▸ ASSIGNED TASK: Begin at the top of the following data. Copy each line exactly until you have copied the line containing "9.9 | (1 1 -2 4) |".

*** Begin section ***

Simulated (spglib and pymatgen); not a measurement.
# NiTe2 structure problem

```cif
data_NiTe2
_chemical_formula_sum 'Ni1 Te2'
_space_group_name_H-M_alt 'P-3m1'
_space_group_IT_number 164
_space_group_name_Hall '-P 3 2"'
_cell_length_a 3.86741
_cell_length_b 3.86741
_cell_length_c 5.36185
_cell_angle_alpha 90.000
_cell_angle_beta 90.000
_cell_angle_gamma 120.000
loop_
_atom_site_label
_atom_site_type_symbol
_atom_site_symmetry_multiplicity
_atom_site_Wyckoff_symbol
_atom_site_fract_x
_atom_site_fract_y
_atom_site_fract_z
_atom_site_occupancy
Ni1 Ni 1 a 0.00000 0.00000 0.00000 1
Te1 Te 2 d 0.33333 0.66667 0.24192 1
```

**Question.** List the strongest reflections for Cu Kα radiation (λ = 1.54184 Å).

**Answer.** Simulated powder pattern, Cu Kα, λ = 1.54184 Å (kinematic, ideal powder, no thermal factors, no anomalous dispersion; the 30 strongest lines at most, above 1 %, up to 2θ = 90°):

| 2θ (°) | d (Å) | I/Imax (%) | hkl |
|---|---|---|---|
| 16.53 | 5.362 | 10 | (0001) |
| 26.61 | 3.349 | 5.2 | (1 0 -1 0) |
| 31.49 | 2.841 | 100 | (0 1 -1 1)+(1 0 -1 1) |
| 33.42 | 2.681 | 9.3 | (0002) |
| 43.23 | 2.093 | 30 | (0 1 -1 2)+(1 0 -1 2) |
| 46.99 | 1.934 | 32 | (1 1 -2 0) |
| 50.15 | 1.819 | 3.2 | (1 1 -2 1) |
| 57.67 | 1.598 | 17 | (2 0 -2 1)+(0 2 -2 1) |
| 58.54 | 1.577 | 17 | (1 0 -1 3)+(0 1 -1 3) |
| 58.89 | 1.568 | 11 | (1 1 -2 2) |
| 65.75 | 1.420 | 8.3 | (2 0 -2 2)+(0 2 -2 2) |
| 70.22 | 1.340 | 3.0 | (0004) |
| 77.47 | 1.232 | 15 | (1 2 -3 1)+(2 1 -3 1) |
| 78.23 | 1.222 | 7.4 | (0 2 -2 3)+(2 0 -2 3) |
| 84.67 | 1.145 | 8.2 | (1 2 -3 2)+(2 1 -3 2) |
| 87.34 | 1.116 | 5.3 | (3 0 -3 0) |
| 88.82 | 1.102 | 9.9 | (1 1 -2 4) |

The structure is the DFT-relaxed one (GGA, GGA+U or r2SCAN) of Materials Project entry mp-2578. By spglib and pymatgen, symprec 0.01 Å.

*** End section ***

▸ TASK ANSWER:
Simulated (spglib and pymatgen); not a measurement.
# NiTe2 structure problem

```cif
data_NiTe2
_chemical_formula_sum 'Ni1 Te2'
_space_group_name_H-M_alt 'P-3m1'
_space_group_IT_number 164
_space_group_name_Hall '-P 3 2"'
_cell_length_a 3.86741
_cell_length_b 3.86741
_cell_length_c 5.36185
_cell_angle_alpha 90.000
_cell_angle_beta 90.000
_cell_angle_gamma 120.000
loop_
_atom_site_label
_atom_site_type_symbol
_atom_site_symmetry_multiplicity
_atom_site_Wyckoff_symbol
_atom_site_fract_x
_atom_site_fract_y
_atom_site_fract_z
_atom_site_occupancy
Ni1 Ni 1 a 0.00000 0.00000 0.00000 1
Te1 Te 2 d 0.33333 0.66667 0.24192 1
```

**Question.** List the strongest reflections for Cu Kα radiation (λ = 1.54184 Å).

**Answer.** Simulated powder pattern, Cu Kα, λ = 1.54184 Å (kinematic, ideal powder, no thermal factors, no anomalous dispersion; the 30 strongest lines at most, above 1 %, up to 2θ = 90°):

| 2θ (°) | d (Å) | I/Imax (%) | hkl |
|---|---|---|---|
| 16.53 | 5.362 | 10 | (0001) |
| 26.61 | 3.349 | 5.2 | (1 0 -1 0) |
| 31.49 | 2.841 | 100 | (0 1 -1 1)+(1 0 -1 1) |
| 33.42 | 2.681 | 9.3 | (0002) |
| 43.23 | 2.093 | 30 | (0 1 -1 2)+(1 0 -1 2) |
| 46.99 | 1.934 | 32 | (1 1 -2 0) |
| 50.15 | 1.819 | 3.2 | (1 1 -2 1) |
| 57.67 | 1.598 | 17 | (2 0 -2 1)+(0 2 -2 1) |
| 58.54 | 1.577 | 17 | (1 0 -1 3)+(0 1 -1 3) |
| 58.89 | 1.568 | 11 | (1 1 -2 2) |
| 65.75 | 1.420 | 8.3 | (2 0 -2 2)+(0 2 -2 2) |
| 70.22 | 1.340 | 3.0 | (0004) |
| 77.47 | 1.232 | 15 | (1 2 -3 1)+(2 1 -3 1) |
| 78.23 | 1.222 | 7.4 | (0 2 -2 3)+(2 0 -2 3) |
| 84.67 | 1.145 | 8.2 | (1 2 -3 2)+(2 1 -3 2) |
| 87.34 | 1.116 | 5.3 | (3 0 -3 0) |
| 88.82 | 1.102 | 9.9 | (1 1 -2 4) |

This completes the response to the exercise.